## Listed entries

= = =

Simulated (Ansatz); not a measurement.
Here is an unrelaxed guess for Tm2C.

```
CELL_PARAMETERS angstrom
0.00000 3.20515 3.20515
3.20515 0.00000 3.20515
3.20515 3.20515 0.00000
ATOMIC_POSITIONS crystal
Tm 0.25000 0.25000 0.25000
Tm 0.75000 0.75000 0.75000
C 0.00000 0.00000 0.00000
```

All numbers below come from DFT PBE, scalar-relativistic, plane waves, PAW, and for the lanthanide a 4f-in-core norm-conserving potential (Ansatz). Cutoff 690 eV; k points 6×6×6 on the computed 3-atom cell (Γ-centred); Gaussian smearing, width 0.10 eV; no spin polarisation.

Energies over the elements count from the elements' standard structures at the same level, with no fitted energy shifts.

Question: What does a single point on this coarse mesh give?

= = =

## Exercise
In this exercise, copy only the lines from the opening line of the material through the line where "Energies over the" appears.

## Exercise result
Simulated (Ansatz); not a measurement.
Here is an unrelaxed guess for Tm2C.

```
CELL_PARAMETERS angstrom
0.00000 3.20515 3.20515
3.20515 0.00000 3.20515
3.20515 3.20515 0.00000
ATOMIC_POSITIONS crystal
Tm 0.25000 0.25000 0.25000
Tm 0.75000 0.75000 0.75000
C 0.00000 0.00000 0.00000
```

All numbers below come from DFT PBE, scalar-relativistic, plane waves, PAW, and for the lanthanide a 4f-in-core norm-conserving potential (Ansatz). Cutoff 690 eV; k points 6×6×6 on the computed 3-atom cell (Γ-centred); Gaussian smearing, width 0.10 eV; no spin polarisation.

Energies over the elements count from the elements' standard structures at the same level, with no fitted energy shifts.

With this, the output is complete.